### DATA RECORDS ###
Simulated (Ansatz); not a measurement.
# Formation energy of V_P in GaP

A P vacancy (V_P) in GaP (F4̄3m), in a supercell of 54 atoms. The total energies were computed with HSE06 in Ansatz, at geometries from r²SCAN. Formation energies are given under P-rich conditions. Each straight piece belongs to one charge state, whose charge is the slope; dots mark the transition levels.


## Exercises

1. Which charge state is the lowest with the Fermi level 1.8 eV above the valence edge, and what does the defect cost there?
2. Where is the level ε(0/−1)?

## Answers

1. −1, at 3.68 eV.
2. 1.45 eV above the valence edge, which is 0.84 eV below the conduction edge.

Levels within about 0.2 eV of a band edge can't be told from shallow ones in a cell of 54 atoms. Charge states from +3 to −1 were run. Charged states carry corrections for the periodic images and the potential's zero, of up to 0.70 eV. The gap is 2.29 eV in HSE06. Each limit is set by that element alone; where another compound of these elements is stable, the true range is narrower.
###

**REQUIREMENT:**
From the first line of the data above through the line containing "# Formation energy of V_P in GaP", set each line down again exactly; include both ends and omit everything else.

**WRITTEN RESPONSE:**
Simulated (Ansatz); not a measurement.
# Formation energy of V_P in GaP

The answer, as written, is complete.